▶ _Assignment_: From the first line of the records down to the one that holds "# Ag6O4Zr2, LDA: a", transcribe each line exactly and add nothing.

▶ _Dataset records_:
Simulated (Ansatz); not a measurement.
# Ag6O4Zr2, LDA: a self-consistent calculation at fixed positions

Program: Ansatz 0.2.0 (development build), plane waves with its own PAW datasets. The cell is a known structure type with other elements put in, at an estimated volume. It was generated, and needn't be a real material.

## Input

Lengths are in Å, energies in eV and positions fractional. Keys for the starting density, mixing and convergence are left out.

▶ _Answer area_:
Simulated (Ansatz); not a measurement.
# Ag6O4Zr2, LDA: a self-consistent calculation at fixed positions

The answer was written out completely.